WORK ITEM: From the first line to the last, reproduce the data exactly.

SUPPLIED INFORMATION:
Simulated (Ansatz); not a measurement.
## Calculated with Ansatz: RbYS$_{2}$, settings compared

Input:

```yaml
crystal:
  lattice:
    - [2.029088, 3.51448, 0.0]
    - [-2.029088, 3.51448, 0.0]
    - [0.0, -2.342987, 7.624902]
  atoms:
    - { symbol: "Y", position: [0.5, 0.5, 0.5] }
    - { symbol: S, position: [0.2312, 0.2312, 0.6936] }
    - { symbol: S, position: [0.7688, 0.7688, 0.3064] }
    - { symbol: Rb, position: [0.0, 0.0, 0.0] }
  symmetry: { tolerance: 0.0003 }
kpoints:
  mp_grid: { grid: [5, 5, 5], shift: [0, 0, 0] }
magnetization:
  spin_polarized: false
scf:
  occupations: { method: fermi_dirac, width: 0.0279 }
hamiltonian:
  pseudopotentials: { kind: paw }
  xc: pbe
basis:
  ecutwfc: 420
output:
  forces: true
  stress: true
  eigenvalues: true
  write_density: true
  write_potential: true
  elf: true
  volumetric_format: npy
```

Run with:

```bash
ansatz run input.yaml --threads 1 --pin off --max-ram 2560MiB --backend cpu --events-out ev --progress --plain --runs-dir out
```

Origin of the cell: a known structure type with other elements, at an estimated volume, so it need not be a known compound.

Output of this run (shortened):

RESPONSE AREA:
Simulated (Ansatz); not a measurement.
## Calculated with Ansatz: RbYS$_{2}$, settings compared

Input:

```yaml
crystal:
  lattice:
    - [2.029088, 3.51448, 0.0]
    - [-2.029088, 3.51448, 0.0]
    - [0.0, -2.342987, 7.624902]
  atoms:
    - { symbol: "Y", position: [0.5, 0.5, 0.5] }
    - { symbol: S, position: [0.2312, 0.2312, 0.6936] }
    - { symbol: S, position: [0.7688, 0.7688, 0.3064] }
    - { symbol: Rb, position: [0.0, 0.0, 0.0] }
  symmetry: { tolerance: 0.0003 }
kpoints:
  mp_grid: { grid: [5, 5, 5], shift: [0, 0, 0] }
magnetization:
  spin_polarized: false
scf:
  occupations: { method: fermi_dirac, width: 0.0279 }
hamiltonian:
  pseudopotentials: { kind: paw }
  xc: pbe
basis:
  ecutwfc: 420
output:
  forces: true
  stress: true
  eigenvalues: true
  write_density: true
  write_potential: true
  elf: true
  volumetric_format: npy
```

Run with:

```bash
ansatz run input.yaml --threads 1 --pin off --max-ram 2560MiB --backend cpu --events-out ev --progress --plain --runs-dir out
```

Origin of the cell: a known structure type with other elements, at an estimated volume, so it need not be a known compound.

Output of this run (shortened):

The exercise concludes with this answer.